- **EXERCISE**:
Copy exactly the lines of the material below, starting with the first and including the line that holds "in zinc-blende BN**".

- **INFORMATION**:
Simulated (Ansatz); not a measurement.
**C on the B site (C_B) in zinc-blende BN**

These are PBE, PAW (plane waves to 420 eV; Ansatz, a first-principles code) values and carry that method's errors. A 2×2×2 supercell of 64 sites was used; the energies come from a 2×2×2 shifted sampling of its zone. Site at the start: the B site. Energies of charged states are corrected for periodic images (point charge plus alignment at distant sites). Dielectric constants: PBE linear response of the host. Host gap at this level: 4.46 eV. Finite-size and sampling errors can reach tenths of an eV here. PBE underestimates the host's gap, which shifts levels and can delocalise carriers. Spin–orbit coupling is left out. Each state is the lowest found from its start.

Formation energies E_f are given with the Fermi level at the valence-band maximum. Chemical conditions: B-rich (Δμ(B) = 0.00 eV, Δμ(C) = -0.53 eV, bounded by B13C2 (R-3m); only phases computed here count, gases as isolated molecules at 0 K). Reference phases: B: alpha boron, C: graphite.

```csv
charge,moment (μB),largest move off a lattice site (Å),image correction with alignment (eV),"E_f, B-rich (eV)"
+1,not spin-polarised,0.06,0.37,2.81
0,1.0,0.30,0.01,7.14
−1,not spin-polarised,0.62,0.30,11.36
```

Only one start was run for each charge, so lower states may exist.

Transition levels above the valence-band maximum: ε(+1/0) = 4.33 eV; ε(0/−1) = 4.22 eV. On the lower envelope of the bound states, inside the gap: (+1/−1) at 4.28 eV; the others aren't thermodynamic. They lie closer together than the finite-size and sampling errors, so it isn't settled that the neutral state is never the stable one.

- **ANSWER SECTION**:
Simulated (Ansatz); not a measurement.
**C on the B site (C_B) in zinc-blende BN**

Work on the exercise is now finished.